Would you print the entire listing exactly, leaving nothing out?

— Given information —
*** Block opens ***

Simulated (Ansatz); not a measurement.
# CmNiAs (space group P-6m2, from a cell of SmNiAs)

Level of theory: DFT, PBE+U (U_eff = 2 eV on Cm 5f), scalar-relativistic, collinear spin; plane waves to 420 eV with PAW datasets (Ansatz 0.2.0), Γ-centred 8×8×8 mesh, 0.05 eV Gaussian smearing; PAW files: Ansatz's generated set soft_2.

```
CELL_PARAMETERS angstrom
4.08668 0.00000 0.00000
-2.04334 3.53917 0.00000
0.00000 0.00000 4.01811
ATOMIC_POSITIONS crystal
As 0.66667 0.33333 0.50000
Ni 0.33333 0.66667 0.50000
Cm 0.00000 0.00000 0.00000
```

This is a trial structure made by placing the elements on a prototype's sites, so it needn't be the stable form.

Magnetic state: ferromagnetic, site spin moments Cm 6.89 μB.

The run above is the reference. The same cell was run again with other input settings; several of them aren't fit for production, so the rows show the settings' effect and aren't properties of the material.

*** Block closes ***

— Task result —
Simulated (Ansatz); not a measurement.
# CmNiAs (space group P-6m2, from a cell of SmNiAs)

Level of theory: DFT, PBE+U (U_eff = 2 eV on Cm 5f), scalar-relativistic, collinear spin; plane waves to 420 eV with PAW datasets (Ansatz 0.2.0), Γ-centred 8×8×8 mesh, 0.05 eV Gaussian smearing; PAW files: Ansatz's generated set soft_2.

```
CELL_PARAMETERS angstrom
4.08668 0.00000 0.00000
-2.04334 3.53917 0.00000
0.00000 0.00000 4.01811
ATOMIC_POSITIONS crystal
As 0.66667 0.33333 0.50000
Ni 0.33333 0.66667 0.50000
Cm 0.00000 0.00000 0.00000
```

This is a trial structure made by placing the elements on a prototype's sites, so it needn't be the stable form.

Magnetic state: ferromagnetic, site spin moments Cm 6.89 μB.

The run above is the reference. The same cell was run again with other input settings; several of them aren't fit for production, so the rows show the settings' effect and aren't properties of the material.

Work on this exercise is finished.